Record excerpts:
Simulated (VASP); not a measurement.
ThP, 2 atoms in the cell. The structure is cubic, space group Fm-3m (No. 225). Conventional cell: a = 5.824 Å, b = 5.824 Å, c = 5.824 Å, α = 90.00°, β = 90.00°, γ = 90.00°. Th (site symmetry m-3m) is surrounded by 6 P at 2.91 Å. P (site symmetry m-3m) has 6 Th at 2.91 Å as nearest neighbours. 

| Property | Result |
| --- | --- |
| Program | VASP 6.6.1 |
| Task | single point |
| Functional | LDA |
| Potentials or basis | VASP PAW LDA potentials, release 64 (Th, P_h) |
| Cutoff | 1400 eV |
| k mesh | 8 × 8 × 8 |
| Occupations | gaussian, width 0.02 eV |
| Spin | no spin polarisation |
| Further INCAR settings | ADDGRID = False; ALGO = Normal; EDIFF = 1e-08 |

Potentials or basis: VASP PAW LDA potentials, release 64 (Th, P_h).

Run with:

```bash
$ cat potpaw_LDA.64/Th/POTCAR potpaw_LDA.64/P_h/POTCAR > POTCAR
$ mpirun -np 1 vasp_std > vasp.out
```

Requirement: Nothing but the lines from the beginning of the records through the line with "width 0.02 eV |" should appear, each printed exactly.

Task solution:
Simulated (VASP); not a measurement.
ThP, 2 atoms in the cell. The structure is cubic, space group Fm-3m (No. 225). Conventional cell: a = 5.824 Å, b = 5.824 Å, c = 5.824 Å, α = 90.00°, β = 90.00°, γ = 90.00°. Th (site symmetry m-3m) is surrounded by 6 P at 2.91 Å. P (site symmetry m-3m) has 6 Th at 2.91 Å as nearest neighbours. 

| Property | Result |
| --- | --- |
| Program | VASP 6.6.1 |
| Task | single point |
| Functional | LDA |
| Potentials or basis | VASP PAW LDA potentials, release 64 (Th, P_h) |
| Cutoff | 1400 eV |
| k mesh | 8 × 8 × 8 |
| Occupations | gaussian, width 0.02 eV |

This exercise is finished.